ASSIGNMENT:
In your answer, print each of the records below exactly.

++++ MATERIAL SUPPLIED
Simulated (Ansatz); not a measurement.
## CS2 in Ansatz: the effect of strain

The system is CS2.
++++++++

REPLY:
Simulated (Ansatz); not a measurement.
## CS2 in Ansatz: the effect of strain

The system is CS2.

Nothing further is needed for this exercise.